**Work task**.
Within the entries below, the lines from the one with "Question: Which formula does it have?" through the one with "Question: What is" are to be set down exactly, both ends kept.

START Supplied information

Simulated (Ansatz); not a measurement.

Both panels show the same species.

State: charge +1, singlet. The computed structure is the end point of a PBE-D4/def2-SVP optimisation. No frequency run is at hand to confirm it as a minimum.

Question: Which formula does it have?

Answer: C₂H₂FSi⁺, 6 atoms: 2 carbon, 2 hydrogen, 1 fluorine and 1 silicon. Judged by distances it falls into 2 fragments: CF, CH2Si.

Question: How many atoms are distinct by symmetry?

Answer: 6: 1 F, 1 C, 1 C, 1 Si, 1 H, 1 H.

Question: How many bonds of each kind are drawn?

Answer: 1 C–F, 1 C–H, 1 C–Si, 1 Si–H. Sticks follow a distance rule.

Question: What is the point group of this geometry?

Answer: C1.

END Supplied information

**Your response**.
Question: Which formula does it have?

Answer: C₂H₂FSi⁺, 6 atoms: 2 carbon, 2 hydrogen, 1 fluorine and 1 silicon. Judged by distances it falls into 2 fragments: CF, CH2Si.

Question: How many atoms are distinct by symmetry?

Answer: 6: 1 F, 1 C, 1 C, 1 Si, 1 H, 1 H.

Question: How many bonds of each kind are drawn?

Answer: 1 C–F, 1 C–H, 1 C–Si, 1 Si–H. Sticks follow a distance rule.

Question: What is the point group of this geometry?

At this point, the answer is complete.